*WORK TASK*:
Please repeat the records exactly from their first line, finishing at the line containing "It takes space" and including it.

*LISTED ENTRIES*:
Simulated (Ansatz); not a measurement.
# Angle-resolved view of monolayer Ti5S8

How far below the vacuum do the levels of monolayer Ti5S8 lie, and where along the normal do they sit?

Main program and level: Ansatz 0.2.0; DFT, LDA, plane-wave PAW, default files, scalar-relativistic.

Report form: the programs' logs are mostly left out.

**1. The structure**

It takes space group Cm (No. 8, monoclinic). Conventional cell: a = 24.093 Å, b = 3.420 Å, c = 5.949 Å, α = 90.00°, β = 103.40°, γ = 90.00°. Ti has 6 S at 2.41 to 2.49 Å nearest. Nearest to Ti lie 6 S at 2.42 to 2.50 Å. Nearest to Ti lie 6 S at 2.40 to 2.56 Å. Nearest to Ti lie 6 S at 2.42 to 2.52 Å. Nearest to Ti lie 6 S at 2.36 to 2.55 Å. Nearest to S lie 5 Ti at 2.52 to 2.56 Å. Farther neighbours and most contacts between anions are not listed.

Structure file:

*EXERCISE RESPONSE*:
Simulated (Ansatz); not a measurement.
# Angle-resolved view of monolayer Ti5S8

How far below the vacuum do the levels of monolayer Ti5S8 lie, and where along the normal do they sit?

Main program and level: Ansatz 0.2.0; DFT, LDA, plane-wave PAW, default files, scalar-relativistic.

Report form: the programs' logs are mostly left out.

**1. The structure**

It takes space group Cm (No. 8, monoclinic). Conventional cell: a = 24.093 Å, b = 3.420 Å, c = 5.949 Å, α = 90.00°, β = 103.40°, γ = 90.00°. Ti has 6 S at 2.41 to 2.49 Å nearest. Nearest to Ti lie 6 S at 2.42 to 2.50 Å. Nearest to Ti lie 6 S at 2.40 to 2.56 Å. Nearest to Ti lie 6 S at 2.42 to 2.52 Å. Nearest to Ti lie 6 S at 2.36 to 2.55 Å. Nearest to S lie 5 Ti at 2.52 to 2.56 Å. Farther neighbours and most contacts between anions are not listed.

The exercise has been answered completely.